┌─ Study material

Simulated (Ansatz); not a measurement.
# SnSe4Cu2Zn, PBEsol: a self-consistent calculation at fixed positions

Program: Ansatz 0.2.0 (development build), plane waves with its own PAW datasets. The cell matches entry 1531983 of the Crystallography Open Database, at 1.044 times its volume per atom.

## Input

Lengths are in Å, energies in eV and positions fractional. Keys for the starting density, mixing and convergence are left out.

└─

**Work order**.
Once the line containing "Program: Ansatz 0.2.0" has been retyped, stop. Begin at the first line of the material and reproduce every line up to it exactly.

**Exercise response**.
Simulated (Ansatz); not a measurement.
# SnSe4Cu2Zn, PBEsol: a self-consistent calculation at fixed positions

Program: Ansatz 0.2.0 (development build), plane waves with its own PAW datasets. The cell matches entry 1531983 of the Crystallography Open Database, at 1.044 times its volume per atom.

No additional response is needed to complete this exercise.